(Data for analysis):
^^^^^^^^^^^^^^^^

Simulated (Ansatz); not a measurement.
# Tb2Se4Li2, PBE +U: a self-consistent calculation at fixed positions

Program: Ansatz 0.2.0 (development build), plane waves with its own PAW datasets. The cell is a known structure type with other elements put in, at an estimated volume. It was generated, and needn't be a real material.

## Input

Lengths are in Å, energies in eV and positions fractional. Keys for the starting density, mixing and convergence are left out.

^^^^^^^^^^^^^^^^

The records above must each be restated exactly as they stand.

(Answer space):
Simulated (Ansatz); not a measurement.
# Tb2Se4Li2, PBE +U: a self-consistent calculation at fixed positions

Program: Ansatz 0.2.0 (development build), plane waves with its own PAW datasets. The cell is a known structure type with other elements put in, at an estimated volume. It was generated, and needn't be a real material.

## Input

Lengths are in Å, energies in eV and positions fractional. Keys for the starting density, mixing and convergence are left out.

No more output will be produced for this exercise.